---------- Dataset extract ----------
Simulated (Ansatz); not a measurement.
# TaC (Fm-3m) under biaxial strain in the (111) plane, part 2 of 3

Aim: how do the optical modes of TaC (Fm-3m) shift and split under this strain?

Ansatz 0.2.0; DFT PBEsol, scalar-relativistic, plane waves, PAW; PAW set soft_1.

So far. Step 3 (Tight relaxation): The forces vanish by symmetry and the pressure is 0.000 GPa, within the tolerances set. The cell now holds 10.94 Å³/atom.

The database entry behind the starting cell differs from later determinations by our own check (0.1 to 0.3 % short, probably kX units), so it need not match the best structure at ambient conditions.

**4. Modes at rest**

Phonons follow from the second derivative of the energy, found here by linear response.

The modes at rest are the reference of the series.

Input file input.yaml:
----------

**Work task**
Only an exact copy of the lines from the beginning of the listing through the line with "The modes at", both included, belongs in the answer.

**Your solution**
Simulated (Ansatz); not a measurement.
# TaC (Fm-3m) under biaxial strain in the (111) plane, part 2 of 3

Aim: how do the optical modes of TaC (Fm-3m) shift and split under this strain?

Ansatz 0.2.0; DFT PBEsol, scalar-relativistic, plane waves, PAW; PAW set soft_1.

So far. Step 3 (Tight relaxation): The forces vanish by symmetry and the pressure is 0.000 GPa, within the tolerances set. The cell now holds 10.94 Å³/atom.

The database entry behind the starting cell differs from later determinations by our own check (0.1 to 0.3 % short, probably kX units), so it need not match the best structure at ambient conditions.

**4. Modes at rest**

Phonons follow from the second derivative of the energy, found here by linear response.

The modes at rest are the reference of the series.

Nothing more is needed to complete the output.